- Work item:
Would you restate the entries below word for word, starting at the first line and ending with the one that has "Charge 0, spin multiplicity 2."?

- Record excerpts:
------------------------

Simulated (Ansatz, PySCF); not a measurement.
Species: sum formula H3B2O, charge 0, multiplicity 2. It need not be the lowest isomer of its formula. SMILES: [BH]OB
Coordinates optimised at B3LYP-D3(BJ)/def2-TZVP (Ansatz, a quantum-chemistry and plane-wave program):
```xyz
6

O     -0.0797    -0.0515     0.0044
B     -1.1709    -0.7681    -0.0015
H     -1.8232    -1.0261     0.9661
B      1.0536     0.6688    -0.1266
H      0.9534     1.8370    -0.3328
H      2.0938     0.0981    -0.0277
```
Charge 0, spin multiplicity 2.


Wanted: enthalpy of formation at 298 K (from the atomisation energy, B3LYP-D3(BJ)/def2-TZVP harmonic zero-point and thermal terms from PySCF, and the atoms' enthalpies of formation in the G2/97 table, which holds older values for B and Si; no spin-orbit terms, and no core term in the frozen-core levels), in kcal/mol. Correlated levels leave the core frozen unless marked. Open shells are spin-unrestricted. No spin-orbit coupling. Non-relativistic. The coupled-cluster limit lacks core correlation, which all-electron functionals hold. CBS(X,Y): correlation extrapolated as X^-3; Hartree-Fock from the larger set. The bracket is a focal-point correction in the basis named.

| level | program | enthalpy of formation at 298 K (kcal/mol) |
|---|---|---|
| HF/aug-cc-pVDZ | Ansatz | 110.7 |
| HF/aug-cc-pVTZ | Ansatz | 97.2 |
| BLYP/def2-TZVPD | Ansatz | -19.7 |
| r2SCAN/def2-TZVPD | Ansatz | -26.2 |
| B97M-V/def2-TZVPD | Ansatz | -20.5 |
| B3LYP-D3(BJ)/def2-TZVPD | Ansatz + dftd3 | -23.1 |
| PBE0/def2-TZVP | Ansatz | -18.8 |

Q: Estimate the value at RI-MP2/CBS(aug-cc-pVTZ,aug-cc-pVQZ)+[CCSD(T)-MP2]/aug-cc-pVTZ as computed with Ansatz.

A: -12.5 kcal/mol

------------------------

- Task solution:
Simulated (Ansatz, PySCF); not a measurement.
Species: sum formula H3B2O, charge 0, multiplicity 2. It need not be the lowest isomer of its formula. SMILES: [BH]OB
Coordinates optimised at B3LYP-D3(BJ)/def2-TZVP (Ansatz, a quantum-chemistry and plane-wave program):
```xyz
6

O     -0.0797    -0.0515     0.0044
B     -1.1709    -0.7681    -0.0015
H     -1.8232    -1.0261     0.9661
B      1.0536     0.6688    -0.1266
H      0.9534     1.8370    -0.3328
H      2.0938     0.0981    -0.0277
```
Charge 0, spin multiplicity 2.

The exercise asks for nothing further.